▶ Work instruction
The lines from the start of the records through the one containing "### Step 2." are to be restated word for word; please include both ends.

▶ Data records
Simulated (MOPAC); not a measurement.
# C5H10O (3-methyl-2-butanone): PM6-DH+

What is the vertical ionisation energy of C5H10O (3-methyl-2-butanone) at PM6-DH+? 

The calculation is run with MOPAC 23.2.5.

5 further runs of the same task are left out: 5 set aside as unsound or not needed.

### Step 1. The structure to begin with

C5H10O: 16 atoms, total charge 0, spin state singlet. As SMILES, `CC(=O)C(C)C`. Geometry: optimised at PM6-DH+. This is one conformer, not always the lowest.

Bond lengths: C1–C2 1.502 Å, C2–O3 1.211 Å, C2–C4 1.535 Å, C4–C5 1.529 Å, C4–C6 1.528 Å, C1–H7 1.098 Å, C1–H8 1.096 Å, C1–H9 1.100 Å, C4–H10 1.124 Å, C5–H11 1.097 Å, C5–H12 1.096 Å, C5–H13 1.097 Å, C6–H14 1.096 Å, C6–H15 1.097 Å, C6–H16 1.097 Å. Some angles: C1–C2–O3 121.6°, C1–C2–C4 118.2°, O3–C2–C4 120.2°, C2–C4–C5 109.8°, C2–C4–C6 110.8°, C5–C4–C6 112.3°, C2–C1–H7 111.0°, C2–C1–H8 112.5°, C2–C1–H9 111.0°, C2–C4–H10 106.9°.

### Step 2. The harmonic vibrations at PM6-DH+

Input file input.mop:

▶ Written response
Simulated (MOPAC); not a measurement.
# C5H10O (3-methyl-2-butanone): PM6-DH+

What is the vertical ionisation energy of C5H10O (3-methyl-2-butanone) at PM6-DH+? 

The calculation is run with MOPAC 23.2.5.

5 further runs of the same task are left out: 5 set aside as unsound or not needed.

### Step 1. The structure to begin with

C5H10O: 16 atoms, total charge 0, spin state singlet. As SMILES, `CC(=O)C(C)C`. Geometry: optimised at PM6-DH+. This is one conformer, not always the lowest.

Bond lengths: C1–C2 1.502 Å, C2–O3 1.211 Å, C2–C4 1.535 Å, C4–C5 1.529 Å, C4–C6 1.528 Å, C1–H7 1.098 Å, C1–H8 1.096 Å, C1–H9 1.100 Å, C4–H10 1.124 Å, C5–H11 1.097 Å, C5–H12 1.096 Å, C5–H13 1.097 Å, C6–H14 1.096 Å, C6–H15 1.097 Å, C6–H16 1.097 Å. Some angles: C1–C2–O3 121.6°, C1–C2–C4 118.2°, O3–C2–C4 120.2°, C2–C4–C5 109.8°, C2–C4–C6 110.8°, C5–C4–C6 112.3°, C2–C1–H7 111.0°, C2–C1–H8 112.5°, C2–C1–H9 111.0°, C2–C4–H10 106.9°.

### Step 2. The harmonic vibrations at PM6-DH+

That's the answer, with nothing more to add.